### Source material
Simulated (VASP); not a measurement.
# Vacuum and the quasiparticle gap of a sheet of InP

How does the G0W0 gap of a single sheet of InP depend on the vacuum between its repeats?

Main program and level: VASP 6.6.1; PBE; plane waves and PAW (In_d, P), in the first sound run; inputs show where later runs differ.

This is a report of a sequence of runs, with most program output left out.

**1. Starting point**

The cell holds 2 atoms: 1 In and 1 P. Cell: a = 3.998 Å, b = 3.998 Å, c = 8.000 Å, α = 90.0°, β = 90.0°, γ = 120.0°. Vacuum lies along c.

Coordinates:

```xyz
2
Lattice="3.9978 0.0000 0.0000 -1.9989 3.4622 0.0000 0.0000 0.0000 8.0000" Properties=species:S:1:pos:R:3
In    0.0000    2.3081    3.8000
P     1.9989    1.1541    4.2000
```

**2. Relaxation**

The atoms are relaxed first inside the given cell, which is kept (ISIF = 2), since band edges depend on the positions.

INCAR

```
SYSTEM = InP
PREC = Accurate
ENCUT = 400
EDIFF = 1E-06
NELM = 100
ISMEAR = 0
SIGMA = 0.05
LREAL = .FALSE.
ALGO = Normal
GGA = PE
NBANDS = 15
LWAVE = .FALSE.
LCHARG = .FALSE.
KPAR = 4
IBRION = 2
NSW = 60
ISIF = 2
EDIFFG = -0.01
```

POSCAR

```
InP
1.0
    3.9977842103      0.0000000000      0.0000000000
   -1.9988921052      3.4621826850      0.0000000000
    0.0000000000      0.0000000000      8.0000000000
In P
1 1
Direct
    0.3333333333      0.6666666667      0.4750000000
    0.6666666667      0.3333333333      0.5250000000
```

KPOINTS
######

* **Work instruction**: Exactly as written, repeat each line from the beginning of the data above to the line containing "How does the", inclusive.

* **Task output**:
Simulated (VASP); not a measurement.
# Vacuum and the quasiparticle gap of a sheet of InP

How does the G0W0 gap of a single sheet of InP depend on the vacuum between its repeats?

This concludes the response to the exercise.